— Dataset content —
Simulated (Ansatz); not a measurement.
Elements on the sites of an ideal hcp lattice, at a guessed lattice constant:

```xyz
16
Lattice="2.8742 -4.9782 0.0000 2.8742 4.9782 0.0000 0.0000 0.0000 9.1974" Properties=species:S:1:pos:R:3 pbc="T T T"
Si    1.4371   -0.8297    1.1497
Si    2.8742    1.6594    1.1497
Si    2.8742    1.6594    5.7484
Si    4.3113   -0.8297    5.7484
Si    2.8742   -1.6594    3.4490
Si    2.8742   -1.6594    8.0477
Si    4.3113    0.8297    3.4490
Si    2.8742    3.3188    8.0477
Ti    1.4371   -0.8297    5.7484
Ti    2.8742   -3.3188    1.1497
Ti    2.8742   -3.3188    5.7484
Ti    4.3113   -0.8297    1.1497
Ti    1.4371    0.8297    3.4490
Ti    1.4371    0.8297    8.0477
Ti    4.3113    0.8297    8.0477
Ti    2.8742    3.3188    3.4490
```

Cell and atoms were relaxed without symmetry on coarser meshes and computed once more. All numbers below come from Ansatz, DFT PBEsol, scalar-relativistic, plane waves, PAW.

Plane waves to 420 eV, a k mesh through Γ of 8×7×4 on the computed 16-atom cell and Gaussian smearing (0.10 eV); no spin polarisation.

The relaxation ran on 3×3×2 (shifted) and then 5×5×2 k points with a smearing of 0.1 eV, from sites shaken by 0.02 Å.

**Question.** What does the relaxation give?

— Task item —
Create a word-for-word copy of the whole listing.

— Exercise result —
Simulated (Ansatz); not a measurement.
Elements on the sites of an ideal hcp lattice, at a guessed lattice constant:

```xyz
16
Lattice="2.8742 -4.9782 0.0000 2.8742 4.9782 0.0000 0.0000 0.0000 9.1974" Properties=species:S:1:pos:R:3 pbc="T T T"
Si    1.4371   -0.8297    1.1497
Si    2.8742    1.6594    1.1497
Si    2.8742    1.6594    5.7484
Si    4.3113   -0.8297    5.7484
Si    2.8742   -1.6594    3.4490
Si    2.8742   -1.6594    8.0477
Si    4.3113    0.8297    3.4490
Si    2.8742    3.3188    8.0477
Ti    1.4371   -0.8297    5.7484
Ti    2.8742   -3.3188    1.1497
Ti    2.8742   -3.3188    5.7484
Ti    4.3113   -0.8297    1.1497
Ti    1.4371    0.8297    3.4490
Ti    1.4371    0.8297    8.0477
Ti    4.3113    0.8297    8.0477
Ti    2.8742    3.3188    3.4490
```

Cell and atoms were relaxed without symmetry on coarser meshes and computed once more. All numbers below come from Ansatz, DFT PBEsol, scalar-relativistic, plane waves, PAW.

Plane waves to 420 eV, a k mesh through Γ of 8×7×4 on the computed 16-atom cell and Gaussian smearing (0.10 eV); no spin polarisation.

The relaxation ran on 3×3×2 (shifted) and then 5×5×2 k points with a smearing of 0.1 eV, from sites shaken by 0.02 Å.

**Question.** What does the relaxation give?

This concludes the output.